_DATA LISTING_.
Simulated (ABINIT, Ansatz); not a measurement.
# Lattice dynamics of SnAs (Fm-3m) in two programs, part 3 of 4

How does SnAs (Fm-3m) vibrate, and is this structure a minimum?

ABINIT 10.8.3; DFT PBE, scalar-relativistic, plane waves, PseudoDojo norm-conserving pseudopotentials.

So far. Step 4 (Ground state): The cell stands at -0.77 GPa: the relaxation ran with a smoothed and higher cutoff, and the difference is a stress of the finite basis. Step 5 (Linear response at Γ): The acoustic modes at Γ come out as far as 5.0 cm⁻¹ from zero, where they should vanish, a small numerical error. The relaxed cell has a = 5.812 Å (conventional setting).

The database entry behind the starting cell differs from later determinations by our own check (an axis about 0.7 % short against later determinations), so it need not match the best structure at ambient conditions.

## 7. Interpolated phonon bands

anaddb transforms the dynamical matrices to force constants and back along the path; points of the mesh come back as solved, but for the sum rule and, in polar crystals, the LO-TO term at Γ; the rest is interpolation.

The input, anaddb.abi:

_WORK ORDER_.
Using the data above, reproduce exactly the lines from the line that contains "## 7. Interpolated phonon bands" through the line that contains "anaddb transforms the", including both.

_WORKED SOLUTION_.
## 7. Interpolated phonon bands

anaddb transforms the dynamical matrices to force constants and back along the path; points of the mesh come back as solved, but for the sum rule and, in polar crystals, the LO-TO term at Γ; the rest is interpolation.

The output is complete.